Requirement
Lines from the first one down to the one containing "## (1) The structure" in the data below are the only ones needed; please return them exactly, both ends included.

**** Records supplied

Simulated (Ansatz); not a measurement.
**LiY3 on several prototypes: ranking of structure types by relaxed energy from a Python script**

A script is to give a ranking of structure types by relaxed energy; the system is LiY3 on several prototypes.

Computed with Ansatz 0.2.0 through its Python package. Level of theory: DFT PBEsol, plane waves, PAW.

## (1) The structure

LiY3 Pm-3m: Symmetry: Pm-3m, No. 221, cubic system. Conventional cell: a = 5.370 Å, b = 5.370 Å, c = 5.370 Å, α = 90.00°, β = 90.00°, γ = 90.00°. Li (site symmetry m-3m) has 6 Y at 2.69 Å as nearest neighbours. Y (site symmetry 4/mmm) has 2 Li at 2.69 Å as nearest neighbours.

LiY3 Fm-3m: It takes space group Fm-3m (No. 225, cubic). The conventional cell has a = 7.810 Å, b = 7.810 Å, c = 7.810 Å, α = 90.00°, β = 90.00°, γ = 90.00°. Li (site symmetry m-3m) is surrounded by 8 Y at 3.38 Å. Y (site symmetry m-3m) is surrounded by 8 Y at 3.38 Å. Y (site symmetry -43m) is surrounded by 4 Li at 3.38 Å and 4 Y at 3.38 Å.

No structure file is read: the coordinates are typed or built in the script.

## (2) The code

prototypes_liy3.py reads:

********

Reply
Simulated (Ansatz); not a measurement.
**LiY3 on several prototypes: ranking of structure types by relaxed energy from a Python script**

A script is to give a ranking of structure types by relaxed energy; the system is LiY3 on several prototypes.

Computed with Ansatz 0.2.0 through its Python package. Level of theory: DFT PBEsol, plane waves, PAW.

## (1) The structure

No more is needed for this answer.